Given information Block Start
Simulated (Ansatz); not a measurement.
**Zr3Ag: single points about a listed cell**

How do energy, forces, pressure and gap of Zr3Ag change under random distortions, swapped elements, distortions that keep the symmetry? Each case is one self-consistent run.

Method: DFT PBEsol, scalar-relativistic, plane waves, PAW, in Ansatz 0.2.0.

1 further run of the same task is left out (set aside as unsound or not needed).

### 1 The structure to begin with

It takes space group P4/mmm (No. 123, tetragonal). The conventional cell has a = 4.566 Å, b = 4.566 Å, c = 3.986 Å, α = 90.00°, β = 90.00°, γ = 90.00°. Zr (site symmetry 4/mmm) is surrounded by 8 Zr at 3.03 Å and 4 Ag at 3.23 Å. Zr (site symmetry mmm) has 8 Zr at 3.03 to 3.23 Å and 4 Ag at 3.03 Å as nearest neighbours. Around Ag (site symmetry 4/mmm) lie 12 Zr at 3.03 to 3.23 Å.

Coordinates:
Given information Block End

=== Exercise ===
Precisely the lines between those holding "1 further run" and "### 1 The structure to begin with", inclusive, are to be reproduced from the listing above, with nothing added.

=== Written answer ===
1 further run of the same task is left out (set aside as unsound or not needed).

### 1 The structure to begin with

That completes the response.